Starting with the first line and ending with the line that holds "- 1/e length, absorption", repeat the material exactly.

——————

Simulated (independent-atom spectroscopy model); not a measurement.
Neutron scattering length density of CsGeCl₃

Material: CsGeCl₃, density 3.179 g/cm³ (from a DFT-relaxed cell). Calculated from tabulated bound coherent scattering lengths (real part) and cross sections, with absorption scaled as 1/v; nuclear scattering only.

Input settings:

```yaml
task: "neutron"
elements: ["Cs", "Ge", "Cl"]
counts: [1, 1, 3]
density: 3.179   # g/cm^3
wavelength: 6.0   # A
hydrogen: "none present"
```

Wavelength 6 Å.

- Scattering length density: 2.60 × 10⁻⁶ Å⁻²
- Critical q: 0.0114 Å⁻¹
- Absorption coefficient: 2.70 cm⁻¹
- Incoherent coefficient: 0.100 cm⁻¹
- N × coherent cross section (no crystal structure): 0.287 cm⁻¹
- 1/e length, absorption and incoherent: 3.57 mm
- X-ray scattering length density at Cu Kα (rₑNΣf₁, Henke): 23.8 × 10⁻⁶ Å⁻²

——————

Exercise answer:
Simulated (independent-atom spectroscopy model); not a measurement.
Neutron scattering length density of CsGeCl₃

Material: CsGeCl₃, density 3.179 g/cm³ (from a DFT-relaxed cell). Calculated from tabulated bound coherent scattering lengths (real part) and cross sections, with absorption scaled as 1/v; nuclear scattering only.

Input settings:

```yaml
task: "neutron"
elements: ["Cs", "Ge", "Cl"]
counts: [1, 1, 3]
density: 3.179   # g/cm^3
wavelength: 6.0   # A
hydrogen: "none present"
```

Wavelength 6 Å.

- Scattering length density: 2.60 × 10⁻⁶ Å⁻²
- Critical q: 0.0114 Å⁻¹
- Absorption coefficient: 2.70 cm⁻¹
- Incoherent coefficient: 0.100 cm⁻¹
- N × coherent cross section (no crystal structure): 0.287 cm⁻¹
- 1/e length, absorption and incoherent: 3.57 mm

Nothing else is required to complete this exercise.